__ACTION ITEM__:
Among the records that follow, find the line with "# SrSi (Cmcm) in two plane-wave programs" and the line with "The relaxed volume". Set down those lines and all lines between them exactly, without adding anything.

__SUPPLIED DATA__:
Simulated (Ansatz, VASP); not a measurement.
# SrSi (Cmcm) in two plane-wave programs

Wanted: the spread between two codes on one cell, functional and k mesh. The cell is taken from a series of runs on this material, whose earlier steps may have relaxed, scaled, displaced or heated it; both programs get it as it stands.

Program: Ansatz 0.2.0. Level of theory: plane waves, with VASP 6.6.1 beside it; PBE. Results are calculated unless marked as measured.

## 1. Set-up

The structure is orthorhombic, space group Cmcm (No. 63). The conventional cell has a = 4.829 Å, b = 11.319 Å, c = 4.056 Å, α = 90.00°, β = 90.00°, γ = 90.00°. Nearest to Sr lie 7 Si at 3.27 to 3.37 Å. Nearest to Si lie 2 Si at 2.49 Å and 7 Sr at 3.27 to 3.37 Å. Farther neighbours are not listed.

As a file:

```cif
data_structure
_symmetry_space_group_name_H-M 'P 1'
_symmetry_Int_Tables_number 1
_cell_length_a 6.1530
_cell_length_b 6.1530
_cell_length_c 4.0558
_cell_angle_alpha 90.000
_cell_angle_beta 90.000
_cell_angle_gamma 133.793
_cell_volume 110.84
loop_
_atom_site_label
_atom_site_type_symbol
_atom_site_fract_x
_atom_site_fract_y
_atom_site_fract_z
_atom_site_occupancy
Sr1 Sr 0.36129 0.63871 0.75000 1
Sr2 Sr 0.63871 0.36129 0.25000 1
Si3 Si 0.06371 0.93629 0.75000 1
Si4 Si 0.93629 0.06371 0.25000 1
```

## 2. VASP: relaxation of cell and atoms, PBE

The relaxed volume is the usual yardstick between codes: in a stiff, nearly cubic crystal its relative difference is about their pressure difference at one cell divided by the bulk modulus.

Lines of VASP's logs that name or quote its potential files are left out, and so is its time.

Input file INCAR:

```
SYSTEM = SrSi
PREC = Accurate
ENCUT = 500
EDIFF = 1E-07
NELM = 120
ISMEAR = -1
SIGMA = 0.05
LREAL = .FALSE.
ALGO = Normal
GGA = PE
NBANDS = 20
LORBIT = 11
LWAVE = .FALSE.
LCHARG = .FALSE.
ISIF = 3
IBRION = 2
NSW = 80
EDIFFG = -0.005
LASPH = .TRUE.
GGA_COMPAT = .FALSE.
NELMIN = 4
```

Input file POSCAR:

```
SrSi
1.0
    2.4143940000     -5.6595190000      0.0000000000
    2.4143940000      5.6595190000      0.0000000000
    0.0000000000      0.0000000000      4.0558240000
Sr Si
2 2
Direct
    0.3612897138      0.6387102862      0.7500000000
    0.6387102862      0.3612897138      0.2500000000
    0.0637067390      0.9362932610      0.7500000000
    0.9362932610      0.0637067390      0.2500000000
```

__TASK SOLUTION__:
# SrSi (Cmcm) in two plane-wave programs

Wanted: the spread between two codes on one cell, functional and k mesh. The cell is taken from a series of runs on this material, whose earlier steps may have relaxed, scaled, displaced or heated it; both programs get it as it stands.

Program: Ansatz 0.2.0. Level of theory: plane waves, with VASP 6.6.1 beside it; PBE. Results are calculated unless marked as measured.

## 1. Set-up

The structure is orthorhombic, space group Cmcm (No. 63). The conventional cell has a = 4.829 Å, b = 11.319 Å, c = 4.056 Å, α = 90.00°, β = 90.00°, γ = 90.00°. Nearest to Sr lie 7 Si at 3.27 to 3.37 Å. Nearest to Si lie 2 Si at 2.49 Å and 7 Sr at 3.27 to 3.37 Å. Farther neighbours are not listed.

As a file:

```cif
data_structure
_symmetry_space_group_name_H-M 'P 1'
_symmetry_Int_Tables_number 1
_cell_length_a 6.1530
_cell_length_b 6.1530
_cell_length_c 4.0558
_cell_angle_alpha 90.000
_cell_angle_beta 90.000
_cell_angle_gamma 133.793
_cell_volume 110.84
loop_
_atom_site_label
_atom_site_type_symbol
_atom_site_fract_x
_atom_site_fract_y
_atom_site_fract_z
_atom_site_occupancy
Sr1 Sr 0.36129 0.63871 0.75000 1
Sr2 Sr 0.63871 0.36129 0.25000 1
Si3 Si 0.06371 0.93629 0.75000 1
Si4 Si 0.93629 0.06371 0.25000 1
```

## 2. VASP: relaxation of cell and atoms, PBE

The relaxed volume is the usual yardstick between codes: in a stiff, nearly cubic crystal its relative difference is about their pressure difference at one cell divided by the bulk modulus.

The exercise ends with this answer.